____ SUPPLIED RECORDS
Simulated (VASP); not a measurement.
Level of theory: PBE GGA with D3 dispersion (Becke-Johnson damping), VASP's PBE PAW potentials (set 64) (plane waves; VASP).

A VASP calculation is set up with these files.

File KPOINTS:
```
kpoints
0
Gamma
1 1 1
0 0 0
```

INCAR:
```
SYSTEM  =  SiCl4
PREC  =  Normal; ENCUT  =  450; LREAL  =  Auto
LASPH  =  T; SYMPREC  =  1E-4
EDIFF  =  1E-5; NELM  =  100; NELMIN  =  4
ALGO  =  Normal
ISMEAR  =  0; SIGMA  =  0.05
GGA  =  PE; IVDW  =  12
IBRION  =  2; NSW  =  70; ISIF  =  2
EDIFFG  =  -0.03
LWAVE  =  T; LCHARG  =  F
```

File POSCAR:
________

• _REQUIREMENT_:
Retype the records in full. Keep every line identical to the original.

• _SOLUTION_:
Simulated (VASP); not a measurement.
Level of theory: PBE GGA with D3 dispersion (Becke-Johnson damping), VASP's PBE PAW potentials (set 64) (plane waves; VASP).

A VASP calculation is set up with these files.

File KPOINTS:
```
kpoints
0
Gamma
1 1 1
0 0 0
```

INCAR:
```
SYSTEM  =  SiCl4
PREC  =  Normal; ENCUT  =  450; LREAL  =  Auto
LASPH  =  T; SYMPREC  =  1E-4
EDIFF  =  1E-5; NELM  =  100; NELMIN  =  4
ALGO  =  Normal
ISMEAR  =  0; SIGMA  =  0.05
GGA  =  PE; IVDW  =  12
IBRION  =  2; NSW  =  70; ISIF  =  2
EDIFFG  =  -0.03
LWAVE  =  T; LCHARG  =  F
```

File POSCAR:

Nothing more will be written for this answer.